● **Information supplied**
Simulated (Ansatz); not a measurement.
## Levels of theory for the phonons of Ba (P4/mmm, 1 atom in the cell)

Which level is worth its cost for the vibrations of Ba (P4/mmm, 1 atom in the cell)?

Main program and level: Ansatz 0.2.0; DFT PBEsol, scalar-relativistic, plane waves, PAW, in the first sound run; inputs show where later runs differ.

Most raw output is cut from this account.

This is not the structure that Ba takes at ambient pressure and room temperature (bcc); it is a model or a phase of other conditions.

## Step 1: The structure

● **Requirement**
Reproduce the material above, keeping every line intact.

● **Written reply**
Simulated (Ansatz); not a measurement.
## Levels of theory for the phonons of Ba (P4/mmm, 1 atom in the cell)

Which level is worth its cost for the vibrations of Ba (P4/mmm, 1 atom in the cell)?

Main program and level: Ansatz 0.2.0; DFT PBEsol, scalar-relativistic, plane waves, PAW, in the first sound run; inputs show where later runs differ.

Most raw output is cut from this account.

This is not the structure that Ba takes at ambient pressure and room temperature (bcc); it is a model or a phase of other conditions.

## Step 1: The structure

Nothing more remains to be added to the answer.